Required action
Your output should be the lines of the entries below, exactly, from the first one through the line that holds "Aim: see how".

Data provided
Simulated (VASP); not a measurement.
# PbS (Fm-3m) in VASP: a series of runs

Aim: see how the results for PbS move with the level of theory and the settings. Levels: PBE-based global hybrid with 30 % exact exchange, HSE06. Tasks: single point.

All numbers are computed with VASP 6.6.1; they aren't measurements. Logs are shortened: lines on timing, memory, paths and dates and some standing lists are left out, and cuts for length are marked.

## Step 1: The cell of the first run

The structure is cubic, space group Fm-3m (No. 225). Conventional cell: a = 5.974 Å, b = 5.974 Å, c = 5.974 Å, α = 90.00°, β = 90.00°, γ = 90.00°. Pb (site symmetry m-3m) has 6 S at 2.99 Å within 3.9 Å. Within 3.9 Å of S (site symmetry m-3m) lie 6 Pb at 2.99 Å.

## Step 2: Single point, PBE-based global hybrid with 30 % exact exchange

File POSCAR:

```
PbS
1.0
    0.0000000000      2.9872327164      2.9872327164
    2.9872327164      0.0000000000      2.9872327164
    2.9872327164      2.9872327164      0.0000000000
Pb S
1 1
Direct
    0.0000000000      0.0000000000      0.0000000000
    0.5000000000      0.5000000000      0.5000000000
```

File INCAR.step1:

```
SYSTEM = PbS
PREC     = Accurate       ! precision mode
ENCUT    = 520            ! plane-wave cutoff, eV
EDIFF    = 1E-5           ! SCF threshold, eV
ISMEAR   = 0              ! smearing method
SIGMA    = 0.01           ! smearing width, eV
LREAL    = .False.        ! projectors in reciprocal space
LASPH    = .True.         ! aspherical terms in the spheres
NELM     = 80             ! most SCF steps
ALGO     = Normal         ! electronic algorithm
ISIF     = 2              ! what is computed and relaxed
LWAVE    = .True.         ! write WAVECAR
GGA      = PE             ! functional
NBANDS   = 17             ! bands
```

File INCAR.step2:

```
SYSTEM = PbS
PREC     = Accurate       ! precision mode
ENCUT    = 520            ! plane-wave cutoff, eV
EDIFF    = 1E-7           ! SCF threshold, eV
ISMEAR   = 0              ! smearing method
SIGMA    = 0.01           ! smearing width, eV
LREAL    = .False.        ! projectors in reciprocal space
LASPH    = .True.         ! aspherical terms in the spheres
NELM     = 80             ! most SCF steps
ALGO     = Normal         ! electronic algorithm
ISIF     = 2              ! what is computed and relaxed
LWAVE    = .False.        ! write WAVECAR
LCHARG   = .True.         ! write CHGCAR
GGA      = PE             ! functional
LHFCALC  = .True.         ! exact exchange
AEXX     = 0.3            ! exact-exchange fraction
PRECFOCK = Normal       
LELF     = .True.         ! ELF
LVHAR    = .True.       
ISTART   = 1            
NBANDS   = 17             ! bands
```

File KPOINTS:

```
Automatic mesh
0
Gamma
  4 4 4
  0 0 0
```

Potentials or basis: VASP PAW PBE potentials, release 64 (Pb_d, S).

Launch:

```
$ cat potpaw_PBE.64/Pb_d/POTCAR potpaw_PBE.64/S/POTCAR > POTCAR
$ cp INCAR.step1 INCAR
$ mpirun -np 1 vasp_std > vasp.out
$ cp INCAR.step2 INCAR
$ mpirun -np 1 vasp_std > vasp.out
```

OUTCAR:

Answer section
Simulated (VASP); not a measurement.
# PbS (Fm-3m) in VASP: a series of runs

Aim: see how the results for PbS move with the level of theory and the settings. Levels: PBE-based global hybrid with 30 % exact exchange, HSE06. Tasks: single point.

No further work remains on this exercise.